- Task item: Give again, word for word, each line from the top of the listing through the line that holds "Computed with PySCF, LC-wPBE/def2-SVP, geometry: GFN2-xTB.".

[Information given Boundary: Start]

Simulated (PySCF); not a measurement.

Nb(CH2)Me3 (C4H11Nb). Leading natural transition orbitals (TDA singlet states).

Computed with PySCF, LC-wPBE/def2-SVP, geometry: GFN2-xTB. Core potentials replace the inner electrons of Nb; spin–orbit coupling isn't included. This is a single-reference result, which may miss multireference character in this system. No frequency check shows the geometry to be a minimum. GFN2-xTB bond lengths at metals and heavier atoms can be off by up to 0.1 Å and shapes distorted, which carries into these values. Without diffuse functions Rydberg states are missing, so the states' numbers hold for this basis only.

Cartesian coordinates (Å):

[Information given Boundary: End]

- Task answer:
Simulated (PySCF); not a measurement.

Nb(CH2)Me3 (C4H11Nb). Leading natural transition orbitals (TDA singlet states).

Computed with PySCF, LC-wPBE/def2-SVP, geometry: GFN2-xTB. Core potentials replace the inner electrons of Nb; spin–orbit coupling isn't included. This is a single-reference result, which may miss multireference character in this system. No frequency check shows the geometry to be a minimum. GFN2-xTB bond lengths at metals and heavier atoms can be off by up to 0.1 Å and shapes distorted, which carries into these values. Without diffuse functions Rydberg states are missing, so the states' numbers hold for this basis only.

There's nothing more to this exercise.